*Work instruction*. Output, exactly and in full, the entries that appear below.

Segment Start: Data under study

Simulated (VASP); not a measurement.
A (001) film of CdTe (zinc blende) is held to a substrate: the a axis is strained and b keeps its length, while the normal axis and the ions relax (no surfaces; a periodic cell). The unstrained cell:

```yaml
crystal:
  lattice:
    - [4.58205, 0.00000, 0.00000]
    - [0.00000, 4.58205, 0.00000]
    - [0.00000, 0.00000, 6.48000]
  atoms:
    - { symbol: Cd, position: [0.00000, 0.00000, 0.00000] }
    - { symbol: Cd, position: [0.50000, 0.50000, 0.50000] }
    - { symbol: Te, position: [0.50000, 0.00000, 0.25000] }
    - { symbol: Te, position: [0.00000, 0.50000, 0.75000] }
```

Segment End: Data under study

*Written solution*.
Simulated (VASP); not a measurement.
A (001) film of CdTe (zinc blende) is held to a substrate: the a axis is strained and b keeps its length, while the normal axis and the ions relax (no surfaces; a periodic cell). The unstrained cell:

```yaml
crystal:
  lattice:
    - [4.58205, 0.00000, 0.00000]
    - [0.00000, 4.58205, 0.00000]
    - [0.00000, 0.00000, 6.48000]
  atoms:
    - { symbol: Cd, position: [0.00000, 0.00000, 0.00000] }
    - { symbol: Cd, position: [0.50000, 0.50000, 0.50000] }
    - { symbol: Te, position: [0.50000, 0.00000, 0.25000] }
    - { symbol: Te, position: [0.00000, 0.50000, 0.75000] }
```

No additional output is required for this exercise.